[Data for analysis]

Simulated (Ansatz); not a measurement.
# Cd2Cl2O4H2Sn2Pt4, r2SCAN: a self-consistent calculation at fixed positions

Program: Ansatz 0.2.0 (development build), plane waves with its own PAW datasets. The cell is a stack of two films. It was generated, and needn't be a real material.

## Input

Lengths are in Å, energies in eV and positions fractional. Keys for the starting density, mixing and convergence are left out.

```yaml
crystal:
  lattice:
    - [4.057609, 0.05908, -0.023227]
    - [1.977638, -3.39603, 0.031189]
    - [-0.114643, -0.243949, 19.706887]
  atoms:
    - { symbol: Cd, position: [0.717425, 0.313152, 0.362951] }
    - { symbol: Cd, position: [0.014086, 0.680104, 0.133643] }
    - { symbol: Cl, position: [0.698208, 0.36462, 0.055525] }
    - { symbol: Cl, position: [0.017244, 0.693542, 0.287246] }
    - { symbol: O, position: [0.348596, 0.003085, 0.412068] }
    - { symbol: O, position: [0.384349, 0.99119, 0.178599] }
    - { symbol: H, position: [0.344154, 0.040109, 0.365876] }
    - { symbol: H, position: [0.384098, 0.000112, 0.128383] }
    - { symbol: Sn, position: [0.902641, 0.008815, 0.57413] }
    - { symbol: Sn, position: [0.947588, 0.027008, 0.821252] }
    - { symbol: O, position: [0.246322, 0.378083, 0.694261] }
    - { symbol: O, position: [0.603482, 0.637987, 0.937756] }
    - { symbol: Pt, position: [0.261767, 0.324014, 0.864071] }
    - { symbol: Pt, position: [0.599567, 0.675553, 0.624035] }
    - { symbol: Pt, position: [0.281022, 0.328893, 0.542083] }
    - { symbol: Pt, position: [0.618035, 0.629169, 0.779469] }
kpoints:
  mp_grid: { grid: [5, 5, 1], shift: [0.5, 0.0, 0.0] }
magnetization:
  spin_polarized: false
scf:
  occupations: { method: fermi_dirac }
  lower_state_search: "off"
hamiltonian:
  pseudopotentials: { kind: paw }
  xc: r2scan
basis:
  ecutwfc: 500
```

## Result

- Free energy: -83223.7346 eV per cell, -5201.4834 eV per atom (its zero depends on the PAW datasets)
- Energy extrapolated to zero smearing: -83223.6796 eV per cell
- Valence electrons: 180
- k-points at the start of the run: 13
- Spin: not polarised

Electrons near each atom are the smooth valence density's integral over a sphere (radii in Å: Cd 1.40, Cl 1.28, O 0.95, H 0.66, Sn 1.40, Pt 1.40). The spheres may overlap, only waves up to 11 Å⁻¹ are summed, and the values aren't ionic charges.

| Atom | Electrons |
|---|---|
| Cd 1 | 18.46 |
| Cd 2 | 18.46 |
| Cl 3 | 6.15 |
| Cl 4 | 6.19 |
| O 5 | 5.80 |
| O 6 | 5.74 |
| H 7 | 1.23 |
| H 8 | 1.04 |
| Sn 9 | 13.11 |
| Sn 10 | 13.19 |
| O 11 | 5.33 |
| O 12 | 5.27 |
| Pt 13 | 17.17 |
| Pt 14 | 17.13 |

[/Data for analysis]

Work task:
Reproduce the listing word for word from its first line up to and including the line with "- Free energy: -83223.7346". Give no other lines.

Task solution:
Simulated (Ansatz); not a measurement.
# Cd2Cl2O4H2Sn2Pt4, r2SCAN: a self-consistent calculation at fixed positions

Program: Ansatz 0.2.0 (development build), plane waves with its own PAW datasets. The cell is a stack of two films. It was generated, and needn't be a real material.

## Input

Lengths are in Å, energies in eV and positions fractional. Keys for the starting density, mixing and convergence are left out.

```yaml
crystal:
  lattice:
    - [4.057609, 0.05908, -0.023227]
    - [1.977638, -3.39603, 0.031189]
    - [-0.114643, -0.243949, 19.706887]
  atoms:
    - { symbol: Cd, position: [0.717425, 0.313152, 0.362951] }
    - { symbol: Cd, position: [0.014086, 0.680104, 0.133643] }
    - { symbol: Cl, position: [0.698208, 0.36462, 0.055525] }
    - { symbol: Cl, position: [0.017244, 0.693542, 0.287246] }
    - { symbol: O, position: [0.348596, 0.003085, 0.412068] }
    - { symbol: O, position: [0.384349, 0.99119, 0.178599] }
    - { symbol: H, position: [0.344154, 0.040109, 0.365876] }
    - { symbol: H, position: [0.384098, 0.000112, 0.128383] }
    - { symbol: Sn, position: [0.902641, 0.008815, 0.57413] }
    - { symbol: Sn, position: [0.947588, 0.027008, 0.821252] }
    - { symbol: O, position: [0.246322, 0.378083, 0.694261] }
    - { symbol: O, position: [0.603482, 0.637987, 0.937756] }
    - { symbol: Pt, position: [0.261767, 0.324014, 0.864071] }
    - { symbol: Pt, position: [0.599567, 0.675553, 0.624035] }
    - { symbol: Pt, position: [0.281022, 0.328893, 0.542083] }
    - { symbol: Pt, position: [0.618035, 0.629169, 0.779469] }
kpoints:
  mp_grid: { grid: [5, 5, 1], shift: [0.5, 0.0, 0.0] }
magnetization:
  spin_polarized: false
scf:
  occupations: { method: fermi_dirac }
  lower_state_search: "off"
hamiltonian:
  pseudopotentials: { kind: paw }
  xc: r2scan
basis:
  ecutwfc: 500
```

## Result

- Free energy: -83223.7346 eV per cell, -5201.4834 eV per atom (its zero depends on the PAW datasets)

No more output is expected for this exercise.